== WORK TASK ==
The data below holds a line containing "In the superlattice" and a line containing "Task: Work out"; please quote exactly those two lines and every line between them, and nothing else.

==========

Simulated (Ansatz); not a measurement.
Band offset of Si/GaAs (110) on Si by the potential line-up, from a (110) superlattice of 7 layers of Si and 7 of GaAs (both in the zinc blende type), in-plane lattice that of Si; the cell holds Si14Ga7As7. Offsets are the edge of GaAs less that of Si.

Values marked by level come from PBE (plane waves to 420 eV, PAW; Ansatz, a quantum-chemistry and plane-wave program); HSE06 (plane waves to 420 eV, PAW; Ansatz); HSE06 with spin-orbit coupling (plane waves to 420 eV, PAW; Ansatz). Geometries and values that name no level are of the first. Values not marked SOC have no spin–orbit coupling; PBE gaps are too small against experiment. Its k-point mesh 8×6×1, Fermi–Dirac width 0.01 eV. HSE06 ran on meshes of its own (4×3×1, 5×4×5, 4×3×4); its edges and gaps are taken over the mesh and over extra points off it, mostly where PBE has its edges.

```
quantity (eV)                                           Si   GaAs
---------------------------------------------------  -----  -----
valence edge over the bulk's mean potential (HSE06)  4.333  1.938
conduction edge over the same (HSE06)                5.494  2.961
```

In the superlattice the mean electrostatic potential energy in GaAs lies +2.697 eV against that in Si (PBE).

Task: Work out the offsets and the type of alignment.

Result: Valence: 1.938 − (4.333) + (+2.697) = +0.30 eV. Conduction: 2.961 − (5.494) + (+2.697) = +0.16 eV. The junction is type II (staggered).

==========

== EXERCISE ANSWER ==
In the superlattice the mean electrostatic potential energy in GaAs lies +2.697 eV against that in Si (PBE).

Task: Work out the offsets and the type of alignment.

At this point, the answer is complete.